— TASK ITEM —
All lines of the material should be given again exactly.

▶

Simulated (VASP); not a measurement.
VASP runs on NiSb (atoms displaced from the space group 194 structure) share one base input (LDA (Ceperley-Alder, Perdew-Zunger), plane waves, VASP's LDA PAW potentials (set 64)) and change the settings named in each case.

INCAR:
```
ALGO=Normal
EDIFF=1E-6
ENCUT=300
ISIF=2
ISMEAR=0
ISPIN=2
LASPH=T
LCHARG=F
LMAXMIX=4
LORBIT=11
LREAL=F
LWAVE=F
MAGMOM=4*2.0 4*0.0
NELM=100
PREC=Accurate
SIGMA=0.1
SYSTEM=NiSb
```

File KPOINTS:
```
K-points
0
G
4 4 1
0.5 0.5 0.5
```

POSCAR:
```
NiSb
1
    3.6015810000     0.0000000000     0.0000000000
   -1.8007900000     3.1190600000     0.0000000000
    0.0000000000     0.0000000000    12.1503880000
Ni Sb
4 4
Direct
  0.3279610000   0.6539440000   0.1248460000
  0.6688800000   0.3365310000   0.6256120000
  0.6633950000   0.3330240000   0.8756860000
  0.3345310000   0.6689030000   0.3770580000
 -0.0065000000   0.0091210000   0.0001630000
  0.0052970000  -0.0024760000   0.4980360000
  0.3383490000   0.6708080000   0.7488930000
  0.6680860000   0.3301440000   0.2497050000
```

◀

— RESPONSE AREA —
Simulated (VASP); not a measurement.
VASP runs on NiSb (atoms displaced from the space group 194 structure) share one base input (LDA (Ceperley-Alder, Perdew-Zunger), plane waves, VASP's LDA PAW potentials (set 64)) and change the settings named in each case.

INCAR:
```
ALGO=Normal
EDIFF=1E-6
ENCUT=300
ISIF=2
ISMEAR=0
ISPIN=2
LASPH=T
LCHARG=F
LMAXMIX=4
LORBIT=11
LREAL=F
LWAVE=F
MAGMOM=4*2.0 4*0.0
NELM=100
PREC=Accurate
SIGMA=0.1
SYSTEM=NiSb
```

File KPOINTS:
```
K-points
0
G
4 4 1
0.5 0.5 0.5
```

POSCAR:
```
NiSb
1
    3.6015810000     0.0000000000     0.0000000000
   -1.8007900000     3.1190600000     0.0000000000
    0.0000000000     0.0000000000    12.1503880000
Ni Sb
4 4
Direct
  0.3279610000   0.6539440000   0.1248460000
  0.6688800000   0.3365310000   0.6256120000
  0.6633950000   0.3330240000   0.8756860000
  0.3345310000   0.6689030000   0.3770580000
 -0.0065000000   0.0091210000   0.0001630000
  0.0052970000  -0.0024760000   0.4980360000
  0.3383490000   0.6708080000   0.7488930000
  0.6680860000   0.3301440000   0.2497050000
```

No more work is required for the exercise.